- _Work request_
Between the line containing "Each SMILES stands" and the line containing "-16°, C2–P4–C6–C7 -120°" lies a run of lines; give that run again exactly, with both of those lines, and nothing else from the entries below.

- _Material supplied_
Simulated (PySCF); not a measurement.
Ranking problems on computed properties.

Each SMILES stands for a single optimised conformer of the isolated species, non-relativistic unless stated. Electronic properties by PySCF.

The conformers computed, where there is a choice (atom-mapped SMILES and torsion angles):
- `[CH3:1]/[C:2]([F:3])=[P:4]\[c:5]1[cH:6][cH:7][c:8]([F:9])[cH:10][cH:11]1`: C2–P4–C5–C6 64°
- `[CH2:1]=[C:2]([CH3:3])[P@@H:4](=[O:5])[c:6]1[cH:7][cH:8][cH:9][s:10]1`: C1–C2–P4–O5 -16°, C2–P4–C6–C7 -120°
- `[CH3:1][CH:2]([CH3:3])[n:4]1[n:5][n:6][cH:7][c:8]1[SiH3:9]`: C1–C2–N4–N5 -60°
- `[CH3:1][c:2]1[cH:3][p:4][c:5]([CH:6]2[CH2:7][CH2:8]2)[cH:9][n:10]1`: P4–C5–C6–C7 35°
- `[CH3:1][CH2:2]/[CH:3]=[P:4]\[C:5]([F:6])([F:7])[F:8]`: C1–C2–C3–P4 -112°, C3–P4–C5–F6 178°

- _Answer space_
Each SMILES stands for a single optimised conformer of the isolated species, non-relativistic unless stated. Electronic properties by PySCF.

The conformers computed, where there is a choice (atom-mapped SMILES and torsion angles):
- `[CH3:1]/[C:2]([F:3])=[P:4]\[c:5]1[cH:6][cH:7][c:8]([F:9])[cH:10][cH:11]1`: C2–P4–C5–C6 64°
- `[CH2:1]=[C:2]([CH3:3])[P@@H:4](=[O:5])[c:6]1[cH:7][cH:8][cH:9][s:10]1`: C1–C2–P4–O5 -16°, C2–P4–C6–C7 -120°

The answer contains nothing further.